Provided information:
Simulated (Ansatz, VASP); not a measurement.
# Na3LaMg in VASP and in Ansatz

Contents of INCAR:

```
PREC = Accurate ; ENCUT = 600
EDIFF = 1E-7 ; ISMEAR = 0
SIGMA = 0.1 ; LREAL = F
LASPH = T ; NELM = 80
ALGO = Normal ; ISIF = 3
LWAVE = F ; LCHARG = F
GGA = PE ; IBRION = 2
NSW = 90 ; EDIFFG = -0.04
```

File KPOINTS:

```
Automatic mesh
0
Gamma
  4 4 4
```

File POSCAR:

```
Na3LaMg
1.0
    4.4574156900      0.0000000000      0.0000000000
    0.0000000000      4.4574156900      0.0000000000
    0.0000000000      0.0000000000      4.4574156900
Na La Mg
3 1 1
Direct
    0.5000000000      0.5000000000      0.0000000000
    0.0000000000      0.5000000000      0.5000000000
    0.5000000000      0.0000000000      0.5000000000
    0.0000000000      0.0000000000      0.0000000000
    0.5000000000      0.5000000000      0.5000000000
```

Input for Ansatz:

Work instruction:
All records should be returned verbatim, none left out.

Written solution:
Simulated (Ansatz, VASP); not a measurement.
# Na3LaMg in VASP and in Ansatz

Contents of INCAR:

```
PREC = Accurate ; ENCUT = 600
EDIFF = 1E-7 ; ISMEAR = 0
SIGMA = 0.1 ; LREAL = F
LASPH = T ; NELM = 80
ALGO = Normal ; ISIF = 3
LWAVE = F ; LCHARG = F
GGA = PE ; IBRION = 2
NSW = 90 ; EDIFFG = -0.04
```

File KPOINTS:

```
Automatic mesh
0
Gamma
  4 4 4
```

File POSCAR:

```
Na3LaMg
1.0
    4.4574156900      0.0000000000      0.0000000000
    0.0000000000      4.4574156900      0.0000000000
    0.0000000000      0.0000000000      4.4574156900
Na La Mg
3 1 1
Direct
    0.5000000000      0.5000000000      0.0000000000
    0.0000000000      0.5000000000      0.5000000000
    0.5000000000      0.0000000000      0.5000000000
    0.0000000000      0.0000000000      0.0000000000
    0.5000000000      0.5000000000      0.5000000000
```

Input for Ansatz:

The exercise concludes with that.